» Record excerpts
================

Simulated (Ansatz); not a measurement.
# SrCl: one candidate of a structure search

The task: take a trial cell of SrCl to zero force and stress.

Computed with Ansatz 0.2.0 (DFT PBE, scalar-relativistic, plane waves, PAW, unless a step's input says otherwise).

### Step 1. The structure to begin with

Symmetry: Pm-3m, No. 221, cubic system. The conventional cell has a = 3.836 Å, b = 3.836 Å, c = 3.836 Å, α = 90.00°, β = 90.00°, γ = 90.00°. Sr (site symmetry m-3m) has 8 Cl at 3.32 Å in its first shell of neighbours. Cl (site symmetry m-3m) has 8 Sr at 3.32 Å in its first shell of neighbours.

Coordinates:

================

» Requirement
Line by line, copy the data above exactly as it reads.

» Written answer
Simulated (Ansatz); not a measurement.
# SrCl: one candidate of a structure search

The task: take a trial cell of SrCl to zero force and stress.

Computed with Ansatz 0.2.0 (DFT PBE, scalar-relativistic, plane waves, PAW, unless a step's input says otherwise).

### Step 1. The structure to begin with

Symmetry: Pm-3m, No. 221, cubic system. The conventional cell has a = 3.836 Å, b = 3.836 Å, c = 3.836 Å, α = 90.00°, β = 90.00°, γ = 90.00°. Sr (site symmetry m-3m) has 8 Cl at 3.32 Å in its first shell of neighbours. Cl (site symmetry m-3m) has 8 Sr at 3.32 Å in its first shell of neighbours.

Coordinates:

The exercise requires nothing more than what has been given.